## Exercise
Would you print out every entry exactly as given?

## Data extracts
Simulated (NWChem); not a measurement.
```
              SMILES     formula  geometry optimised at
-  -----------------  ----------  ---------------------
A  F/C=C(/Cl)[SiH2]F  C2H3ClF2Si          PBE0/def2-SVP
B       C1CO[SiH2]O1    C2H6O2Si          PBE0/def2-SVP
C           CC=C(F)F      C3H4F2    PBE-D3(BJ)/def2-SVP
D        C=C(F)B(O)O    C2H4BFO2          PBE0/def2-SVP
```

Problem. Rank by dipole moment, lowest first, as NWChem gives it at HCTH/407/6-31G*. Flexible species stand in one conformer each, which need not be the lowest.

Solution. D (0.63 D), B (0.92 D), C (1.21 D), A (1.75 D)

## Exercise answer
Simulated (NWChem); not a measurement.
```
              SMILES     formula  geometry optimised at
-  -----------------  ----------  ---------------------
A  F/C=C(/Cl)[SiH2]F  C2H3ClF2Si          PBE0/def2-SVP
B       C1CO[SiH2]O1    C2H6O2Si          PBE0/def2-SVP
C           CC=C(F)F      C3H4F2    PBE-D3(BJ)/def2-SVP
D        C=C(F)B(O)O    C2H4BFO2          PBE0/def2-SVP
```

Problem. Rank by dipole moment, lowest first, as NWChem gives it at HCTH/407/6-31G*. Flexible species stand in one conformer each, which need not be the lowest.

Solution. D (0.63 D), B (0.92 D), C (1.21 D), A (1.75 D)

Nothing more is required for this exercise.